(Record extracts)
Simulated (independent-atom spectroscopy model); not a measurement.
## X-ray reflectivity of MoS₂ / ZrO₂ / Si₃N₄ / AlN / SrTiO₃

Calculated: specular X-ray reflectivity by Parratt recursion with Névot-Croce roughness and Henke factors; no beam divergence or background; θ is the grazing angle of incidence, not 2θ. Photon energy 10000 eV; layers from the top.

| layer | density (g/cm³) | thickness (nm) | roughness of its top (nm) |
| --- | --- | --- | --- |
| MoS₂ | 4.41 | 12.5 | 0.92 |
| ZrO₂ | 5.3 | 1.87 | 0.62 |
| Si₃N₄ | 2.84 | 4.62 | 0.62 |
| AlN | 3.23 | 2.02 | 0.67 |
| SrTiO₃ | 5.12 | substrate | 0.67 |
(End Record extracts)

Assignment. Beginning with the line above that contains "1.87 | 0.62 |", copy each line exactly up to and including the line that contains "2.02 | 0.67 |", and go no further.

Task response.
| ZrO₂ | 5.3 | 1.87 | 0.62 |
| Si₃N₄ | 2.84 | 4.62 | 0.62 |
| AlN | 3.23 | 2.02 | 0.67 |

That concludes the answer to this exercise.